PROVIDED MATERIAL.
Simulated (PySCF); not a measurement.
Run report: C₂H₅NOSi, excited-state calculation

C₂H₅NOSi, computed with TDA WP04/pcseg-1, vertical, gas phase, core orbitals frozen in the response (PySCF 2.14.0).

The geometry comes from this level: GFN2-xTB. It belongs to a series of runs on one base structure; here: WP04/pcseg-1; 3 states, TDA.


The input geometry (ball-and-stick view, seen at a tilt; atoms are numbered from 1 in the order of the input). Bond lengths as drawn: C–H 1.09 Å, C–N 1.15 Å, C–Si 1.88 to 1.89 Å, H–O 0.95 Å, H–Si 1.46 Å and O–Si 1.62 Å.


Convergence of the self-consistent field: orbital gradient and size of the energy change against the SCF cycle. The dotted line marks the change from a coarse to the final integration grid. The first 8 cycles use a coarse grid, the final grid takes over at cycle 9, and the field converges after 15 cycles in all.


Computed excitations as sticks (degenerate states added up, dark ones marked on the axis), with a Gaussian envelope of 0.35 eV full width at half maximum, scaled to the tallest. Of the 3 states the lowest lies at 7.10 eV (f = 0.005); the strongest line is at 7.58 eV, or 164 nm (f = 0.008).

TASK ITEM. Each record above is to be reproduced exactly, in full.

RESULT.
Simulated (PySCF); not a measurement.
Run report: C₂H₅NOSi, excited-state calculation

C₂H₅NOSi, computed with TDA WP04/pcseg-1, vertical, gas phase, core orbitals frozen in the response (PySCF 2.14.0).

The geometry comes from this level: GFN2-xTB. It belongs to a series of runs on one base structure; here: WP04/pcseg-1; 3 states, TDA.


The input geometry (ball-and-stick view, seen at a tilt; atoms are numbered from 1 in the order of the input). Bond lengths as drawn: C–H 1.09 Å, C–N 1.15 Å, C–Si 1.88 to 1.89 Å, H–O 0.95 Å, H–Si 1.46 Å and O–Si 1.62 Å.


Convergence of the self-consistent field: orbital gradient and size of the energy change against the SCF cycle. The dotted line marks the change from a coarse to the final integration grid. The first 8 cycles use a coarse grid, the final grid takes over at cycle 9, and the field converges after 15 cycles in all.


Computed excitations as sticks (degenerate states added up, dark ones marked on the axis), with a Gaussian envelope of 0.35 eV full width at half maximum, scaled to the tallest. Of the 3 states the lowest lies at 7.10 eV (f = 0.005); the strongest line is at 7.58 eV, or 164 nm (f = 0.008).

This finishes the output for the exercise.